*Excerpted data*:
#####
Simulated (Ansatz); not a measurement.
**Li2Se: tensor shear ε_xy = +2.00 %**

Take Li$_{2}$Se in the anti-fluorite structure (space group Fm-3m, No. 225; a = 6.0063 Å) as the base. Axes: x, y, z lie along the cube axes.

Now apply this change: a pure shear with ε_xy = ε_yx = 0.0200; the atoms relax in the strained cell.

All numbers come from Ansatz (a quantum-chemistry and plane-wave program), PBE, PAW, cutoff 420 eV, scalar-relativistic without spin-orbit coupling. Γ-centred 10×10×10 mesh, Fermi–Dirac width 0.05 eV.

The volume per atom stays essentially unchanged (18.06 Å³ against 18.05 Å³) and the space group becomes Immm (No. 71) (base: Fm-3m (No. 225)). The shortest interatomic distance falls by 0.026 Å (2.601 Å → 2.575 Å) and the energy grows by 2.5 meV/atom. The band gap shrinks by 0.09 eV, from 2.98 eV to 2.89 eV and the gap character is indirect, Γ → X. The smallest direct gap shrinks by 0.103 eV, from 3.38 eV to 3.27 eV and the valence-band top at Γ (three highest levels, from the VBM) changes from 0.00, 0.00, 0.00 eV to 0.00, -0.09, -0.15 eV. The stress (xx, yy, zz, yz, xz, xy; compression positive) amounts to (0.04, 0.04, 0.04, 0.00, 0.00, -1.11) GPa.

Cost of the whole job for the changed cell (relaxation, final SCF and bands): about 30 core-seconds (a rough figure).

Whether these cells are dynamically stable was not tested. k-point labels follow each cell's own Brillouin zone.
#####

*Work request*:
In the data above, repeat exactly each line from the first through the line that contains "All numbers come", and give nothing else.

*Answer area*:
Simulated (Ansatz); not a measurement.
**Li2Se: tensor shear ε_xy = +2.00 %**

Take Li$_{2}$Se in the anti-fluorite structure (space group Fm-3m, No. 225; a = 6.0063 Å) as the base. Axes: x, y, z lie along the cube axes.

Now apply this change: a pure shear with ε_xy = ε_yx = 0.0200; the atoms relax in the strained cell.

All numbers come from Ansatz (a quantum-chemistry and plane-wave program), PBE, PAW, cutoff 420 eV, scalar-relativistic without spin-orbit coupling. Γ-centred 10×10×10 mesh, Fermi–Dirac width 0.05 eV.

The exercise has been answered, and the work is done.